#### EXTRACTED DATA
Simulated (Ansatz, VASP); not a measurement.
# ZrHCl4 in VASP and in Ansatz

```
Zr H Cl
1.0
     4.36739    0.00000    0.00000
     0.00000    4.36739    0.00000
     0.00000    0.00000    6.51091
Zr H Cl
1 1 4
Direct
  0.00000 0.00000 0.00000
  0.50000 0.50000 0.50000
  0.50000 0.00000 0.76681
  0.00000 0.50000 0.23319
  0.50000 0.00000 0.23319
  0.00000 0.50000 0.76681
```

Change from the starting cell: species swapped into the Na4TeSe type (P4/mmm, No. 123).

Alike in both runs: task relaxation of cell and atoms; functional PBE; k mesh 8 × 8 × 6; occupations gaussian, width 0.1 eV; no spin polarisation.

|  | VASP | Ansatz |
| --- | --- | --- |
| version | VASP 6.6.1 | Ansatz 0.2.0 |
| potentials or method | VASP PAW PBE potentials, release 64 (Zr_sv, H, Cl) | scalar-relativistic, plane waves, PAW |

#### WORK ORDER
Copy the listing above. Match every line exactly.

#### RESPONSE BOX
Simulated (Ansatz, VASP); not a measurement.
# ZrHCl4 in VASP and in Ansatz

```
Zr H Cl
1.0
     4.36739    0.00000    0.00000
     0.00000    4.36739    0.00000
     0.00000    0.00000    6.51091
Zr H Cl
1 1 4
Direct
  0.00000 0.00000 0.00000
  0.50000 0.50000 0.50000
  0.50000 0.00000 0.76681
  0.00000 0.50000 0.23319
  0.50000 0.00000 0.23319
  0.00000 0.50000 0.76681
```

Change from the starting cell: species swapped into the Na4TeSe type (P4/mmm, No. 123).

Alike in both runs: task relaxation of cell and atoms; functional PBE; k mesh 8 × 8 × 6; occupations gaussian, width 0.1 eV; no spin polarisation.

|  | VASP | Ansatz |
| --- | --- | --- |
| version | VASP 6.6.1 | Ansatz 0.2.0 |
| potentials or method | VASP PAW PBE potentials, release 64 (Zr_sv, H, Cl) | scalar-relativistic, plane waves, PAW |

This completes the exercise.